**WORK ITEM**
Copy out every record below with complete accuracy.

**RECORD EXCERPTS**
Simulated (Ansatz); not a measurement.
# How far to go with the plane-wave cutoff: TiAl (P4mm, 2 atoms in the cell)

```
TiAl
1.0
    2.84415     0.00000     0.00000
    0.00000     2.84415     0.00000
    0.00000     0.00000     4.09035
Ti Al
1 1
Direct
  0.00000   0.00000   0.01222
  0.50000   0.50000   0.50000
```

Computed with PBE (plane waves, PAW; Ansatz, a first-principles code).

**YOUR RESPONSE**
Simulated (Ansatz); not a measurement.
# How far to go with the plane-wave cutoff: TiAl (P4mm, 2 atoms in the cell)

```
TiAl
1.0
    2.84415     0.00000     0.00000
    0.00000     2.84415     0.00000
    0.00000     0.00000     4.09035
Ti Al
1 1
Direct
  0.00000   0.00000   0.01222
  0.50000   0.50000   0.50000
```

Computed with PBE (plane waves, PAW; Ansatz, a first-principles code).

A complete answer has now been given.